_Supplied material_
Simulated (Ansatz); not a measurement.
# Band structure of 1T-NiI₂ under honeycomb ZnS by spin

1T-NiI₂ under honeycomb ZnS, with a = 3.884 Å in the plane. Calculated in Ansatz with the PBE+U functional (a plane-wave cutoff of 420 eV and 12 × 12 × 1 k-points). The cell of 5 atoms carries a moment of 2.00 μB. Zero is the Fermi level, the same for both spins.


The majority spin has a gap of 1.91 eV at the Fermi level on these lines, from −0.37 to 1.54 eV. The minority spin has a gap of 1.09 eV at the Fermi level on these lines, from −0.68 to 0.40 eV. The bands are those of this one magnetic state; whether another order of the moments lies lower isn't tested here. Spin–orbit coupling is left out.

_Assignment_
In the material above, find the line containing "# Band structure" and the line containing "1T-NiI₂ under honeycomb ZnS, with", then write out exactly those two lines and every line between them, and nothing more.

_Task solution_
# Band structure of 1T-NiI₂ under honeycomb ZnS by spin

1T-NiI₂ under honeycomb ZnS, with a = 3.884 Å in the plane. Calculated in Ansatz with the PBE+U functional (a plane-wave cutoff of 420 eV and 12 × 12 × 1 k-points). The cell of 5 atoms carries a moment of 2.00 μB. Zero is the Fermi level, the same for both spins.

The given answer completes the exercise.